BRIEF:
Nothing should be left out when you copy the entries below.

EXTRACTED ENTRIES:
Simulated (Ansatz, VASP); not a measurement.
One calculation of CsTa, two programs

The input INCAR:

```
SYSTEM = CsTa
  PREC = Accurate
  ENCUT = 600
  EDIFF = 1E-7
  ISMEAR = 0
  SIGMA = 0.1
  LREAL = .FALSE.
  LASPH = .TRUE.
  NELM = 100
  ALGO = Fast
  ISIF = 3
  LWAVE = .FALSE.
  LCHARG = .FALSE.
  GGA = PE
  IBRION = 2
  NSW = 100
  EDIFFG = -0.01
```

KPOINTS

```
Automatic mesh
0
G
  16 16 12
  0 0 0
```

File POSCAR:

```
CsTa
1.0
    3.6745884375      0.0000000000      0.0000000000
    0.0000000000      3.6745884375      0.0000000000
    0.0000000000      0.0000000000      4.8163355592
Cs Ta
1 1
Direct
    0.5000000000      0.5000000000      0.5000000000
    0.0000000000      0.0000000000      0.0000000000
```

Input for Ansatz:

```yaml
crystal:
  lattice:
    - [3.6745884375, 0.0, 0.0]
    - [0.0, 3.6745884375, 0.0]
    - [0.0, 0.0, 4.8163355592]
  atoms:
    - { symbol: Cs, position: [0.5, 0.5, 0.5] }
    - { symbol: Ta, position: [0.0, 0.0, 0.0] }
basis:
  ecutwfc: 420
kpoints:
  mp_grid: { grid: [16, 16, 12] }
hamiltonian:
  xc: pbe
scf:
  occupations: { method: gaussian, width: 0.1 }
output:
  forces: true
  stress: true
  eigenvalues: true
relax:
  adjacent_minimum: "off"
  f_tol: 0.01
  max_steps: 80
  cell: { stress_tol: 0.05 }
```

RESULT:
Simulated (Ansatz, VASP); not a measurement.
One calculation of CsTa, two programs

The input INCAR:

```
SYSTEM = CsTa
  PREC = Accurate
  ENCUT = 600
  EDIFF = 1E-7
  ISMEAR = 0
  SIGMA = 0.1
  LREAL = .FALSE.
  LASPH = .TRUE.
  NELM = 100
  ALGO = Fast
  ISIF = 3
  LWAVE = .FALSE.
  LCHARG = .FALSE.
  GGA = PE
  IBRION = 2
  NSW = 100
  EDIFFG = -0.01
```

KPOINTS

```
Automatic mesh
0
G
  16 16 12
  0 0 0
```

File POSCAR:

```
CsTa
1.0
    3.6745884375      0.0000000000      0.0000000000
    0.0000000000      3.6745884375      0.0000000000
    0.0000000000      0.0000000000      4.8163355592
Cs Ta
1 1
Direct
    0.5000000000      0.5000000000      0.5000000000
    0.0000000000      0.0000000000      0.0000000000
```

Input for Ansatz:

```yaml
crystal:
  lattice:
    - [3.6745884375, 0.0, 0.0]
    - [0.0, 3.6745884375, 0.0]
    - [0.0, 0.0, 4.8163355592]
  atoms:
    - { symbol: Cs, position: [0.5, 0.5, 0.5] }
    - { symbol: Ta, position: [0.0, 0.0, 0.0] }
basis:
  ecutwfc: 420
kpoints:
  mp_grid: { grid: [16, 16, 12] }
hamiltonian:
  xc: pbe
scf:
  occupations: { method: gaussian, width: 0.1 }
output:
  forces: true
  stress: true
  eigenvalues: true
relax:
  adjacent_minimum: "off"
  f_tol: 0.01
  max_steps: 80
  cell: { stress_tol: 0.05 }
```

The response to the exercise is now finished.